- - - - -
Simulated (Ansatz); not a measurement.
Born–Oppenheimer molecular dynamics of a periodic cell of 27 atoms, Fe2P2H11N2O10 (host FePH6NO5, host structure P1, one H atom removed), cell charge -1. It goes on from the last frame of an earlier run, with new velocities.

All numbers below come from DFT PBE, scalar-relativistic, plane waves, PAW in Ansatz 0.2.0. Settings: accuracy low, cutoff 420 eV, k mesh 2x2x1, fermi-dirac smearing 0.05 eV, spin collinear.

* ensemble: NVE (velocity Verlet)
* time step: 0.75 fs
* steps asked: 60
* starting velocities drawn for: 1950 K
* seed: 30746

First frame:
- - - - -

For each record above, print an exact copy.

**Solution**:
Simulated (Ansatz); not a measurement.
Born–Oppenheimer molecular dynamics of a periodic cell of 27 atoms, Fe2P2H11N2O10 (host FePH6NO5, host structure P1, one H atom removed), cell charge -1. It goes on from the last frame of an earlier run, with new velocities.

All numbers below come from DFT PBE, scalar-relativistic, plane waves, PAW in Ansatz 0.2.0. Settings: accuracy low, cutoff 420 eV, k mesh 2x2x1, fermi-dirac smearing 0.05 eV, spin collinear.

* ensemble: NVE (velocity Verlet)
* time step: 0.75 fs
* steps asked: 60
* starting velocities drawn for: 1950 K
* seed: 30746

First frame:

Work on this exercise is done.